### ACTIVITY
Transcribe, verbatim, every line from the start of the entries through the line that contains "Change from the"; include both boundary lines and omit all others.

══ DATA UNDER STUDY

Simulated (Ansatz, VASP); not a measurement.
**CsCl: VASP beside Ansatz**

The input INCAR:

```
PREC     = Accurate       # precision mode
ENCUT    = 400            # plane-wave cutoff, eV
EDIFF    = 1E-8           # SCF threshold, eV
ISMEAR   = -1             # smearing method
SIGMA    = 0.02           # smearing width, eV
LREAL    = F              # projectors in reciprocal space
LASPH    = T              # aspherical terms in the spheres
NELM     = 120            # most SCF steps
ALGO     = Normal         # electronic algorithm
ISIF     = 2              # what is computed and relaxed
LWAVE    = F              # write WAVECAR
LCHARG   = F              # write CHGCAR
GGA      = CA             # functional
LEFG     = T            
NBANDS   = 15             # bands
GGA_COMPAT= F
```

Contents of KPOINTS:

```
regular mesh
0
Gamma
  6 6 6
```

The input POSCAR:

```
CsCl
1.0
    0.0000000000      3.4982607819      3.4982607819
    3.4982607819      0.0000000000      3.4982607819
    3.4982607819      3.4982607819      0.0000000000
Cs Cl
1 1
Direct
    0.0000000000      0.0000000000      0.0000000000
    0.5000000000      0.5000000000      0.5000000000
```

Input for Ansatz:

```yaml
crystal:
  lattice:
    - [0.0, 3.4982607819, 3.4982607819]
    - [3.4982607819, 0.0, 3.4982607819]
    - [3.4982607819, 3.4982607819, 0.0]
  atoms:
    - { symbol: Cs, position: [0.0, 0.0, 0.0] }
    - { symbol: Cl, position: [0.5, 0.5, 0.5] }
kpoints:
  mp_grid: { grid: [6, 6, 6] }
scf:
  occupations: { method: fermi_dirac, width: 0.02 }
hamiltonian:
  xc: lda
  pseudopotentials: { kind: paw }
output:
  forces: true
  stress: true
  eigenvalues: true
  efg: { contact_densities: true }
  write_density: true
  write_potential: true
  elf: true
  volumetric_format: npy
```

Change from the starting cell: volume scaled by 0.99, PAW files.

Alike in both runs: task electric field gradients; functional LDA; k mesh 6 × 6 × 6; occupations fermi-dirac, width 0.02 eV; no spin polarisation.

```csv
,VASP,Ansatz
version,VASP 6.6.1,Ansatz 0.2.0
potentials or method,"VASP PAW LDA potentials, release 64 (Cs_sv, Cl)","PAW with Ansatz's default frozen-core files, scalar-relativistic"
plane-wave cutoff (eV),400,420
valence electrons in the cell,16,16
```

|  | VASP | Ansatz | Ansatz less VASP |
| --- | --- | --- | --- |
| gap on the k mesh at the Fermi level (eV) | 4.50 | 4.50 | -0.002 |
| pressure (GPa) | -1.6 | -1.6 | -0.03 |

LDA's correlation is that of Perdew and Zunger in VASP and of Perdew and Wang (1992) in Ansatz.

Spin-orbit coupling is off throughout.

════

### EXERCISE RESPONSE
Simulated (Ansatz, VASP); not a measurement.
**CsCl: VASP beside Ansatz**

The input INCAR:

```
PREC     = Accurate       # precision mode
ENCUT    = 400            # plane-wave cutoff, eV
EDIFF    = 1E-8           # SCF threshold, eV
ISMEAR   = -1             # smearing method
SIGMA    = 0.02           # smearing width, eV
LREAL    = F              # projectors in reciprocal space
LASPH    = T              # aspherical terms in the spheres
NELM     = 120            # most SCF steps
ALGO     = Normal         # electronic algorithm
ISIF     = 2              # what is computed and relaxed
LWAVE    = F              # write WAVECAR
LCHARG   = F              # write CHGCAR
GGA      = CA             # functional
LEFG     = T            
NBANDS   = 15             # bands
GGA_COMPAT= F
```

Contents of KPOINTS:

```
regular mesh
0
Gamma
  6 6 6
```

The input POSCAR:

```
CsCl
1.0
    0.0000000000      3.4982607819      3.4982607819
    3.4982607819      0.0000000000      3.4982607819
    3.4982607819      3.4982607819      0.0000000000
Cs Cl
1 1
Direct
    0.0000000000      0.0000000000      0.0000000000
    0.5000000000      0.5000000000      0.5000000000
```

Input for Ansatz:

```yaml
crystal:
  lattice:
    - [0.0, 3.4982607819, 3.4982607819]
    - [3.4982607819, 0.0, 3.4982607819]
    - [3.4982607819, 3.4982607819, 0.0]
  atoms:
    - { symbol: Cs, position: [0.0, 0.0, 0.0] }
    - { symbol: Cl, position: [0.5, 0.5, 0.5] }
kpoints:
  mp_grid: { grid: [6, 6, 6] }
scf:
  occupations: { method: fermi_dirac, width: 0.02 }
hamiltonian:
  xc: lda
  pseudopotentials: { kind: paw }
output:
  forces: true
  stress: true
  eigenvalues: true
  efg: { contact_densities: true }
  write_density: true
  write_potential: true
  elf: true
  volumetric_format: npy
```

Change from the starting cell: volume scaled by 0.99, PAW files.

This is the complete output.